* * * * * * *

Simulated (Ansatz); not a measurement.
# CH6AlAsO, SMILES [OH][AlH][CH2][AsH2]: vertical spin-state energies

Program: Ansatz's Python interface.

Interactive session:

* * * * * * *

**REQUIRED ACTION:** Reproduce the records above exactly, from the first line through the line containing "Program: Ansatz's Python interface.", and output nothing else.

**REPLY:**
Simulated (Ansatz); not a measurement.
# CH6AlAsO, SMILES [OH][AlH][CH2][AsH2]: vertical spin-state energies

Program: Ansatz's Python interface.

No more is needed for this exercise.